(ENTRIES SHOWN Opens)

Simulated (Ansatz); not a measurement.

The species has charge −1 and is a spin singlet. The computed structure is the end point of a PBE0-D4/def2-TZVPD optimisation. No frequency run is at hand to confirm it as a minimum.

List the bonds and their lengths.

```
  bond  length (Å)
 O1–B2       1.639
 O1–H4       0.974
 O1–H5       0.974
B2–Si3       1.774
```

(ENTRIES SHOWN Closes)

### WORK ITEM:
Return, line for line and unchanged, the data from its first line through the line containing "List the bonds and their lengths.".

### WRITTEN SOLUTION:
Simulated (Ansatz); not a measurement.

The species has charge −1 and is a spin singlet. The computed structure is the end point of a PBE0-D4/def2-TZVPD optimisation. No frequency run is at hand to confirm it as a minimum.

List the bonds and their lengths.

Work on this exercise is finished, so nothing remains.